## REQUIREMENT
All of the data below must be repeated exactly.

====
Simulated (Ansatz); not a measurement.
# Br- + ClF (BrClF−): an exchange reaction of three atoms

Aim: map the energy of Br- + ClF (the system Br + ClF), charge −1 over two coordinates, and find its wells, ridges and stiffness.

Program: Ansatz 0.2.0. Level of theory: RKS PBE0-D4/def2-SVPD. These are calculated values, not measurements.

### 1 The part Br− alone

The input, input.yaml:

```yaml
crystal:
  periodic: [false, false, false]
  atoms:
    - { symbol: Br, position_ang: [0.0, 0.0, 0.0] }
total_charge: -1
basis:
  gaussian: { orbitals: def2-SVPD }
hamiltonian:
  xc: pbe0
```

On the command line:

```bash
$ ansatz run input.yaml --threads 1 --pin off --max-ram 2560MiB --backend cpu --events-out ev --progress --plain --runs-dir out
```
====

## ANSWER SPACE
Simulated (Ansatz); not a measurement.
# Br- + ClF (BrClF−): an exchange reaction of three atoms

Aim: map the energy of Br- + ClF (the system Br + ClF), charge −1 over two coordinates, and find its wells, ridges and stiffness.

Program: Ansatz 0.2.0. Level of theory: RKS PBE0-D4/def2-SVPD. These are calculated values, not measurements.

### 1 The part Br− alone

The input, input.yaml:

```yaml
crystal:
  periodic: [false, false, false]
  atoms:
    - { symbol: Br, position_ang: [0.0, 0.0, 0.0] }
total_charge: -1
basis:
  gaussian: { orbitals: def2-SVPD }
hamiltonian:
  xc: pbe0
```

On the command line:

```bash
$ ansatz run input.yaml --threads 1 --pin off --max-ram 2560MiB --backend cpu --events-out ev --progress --plain --runs-dir out
```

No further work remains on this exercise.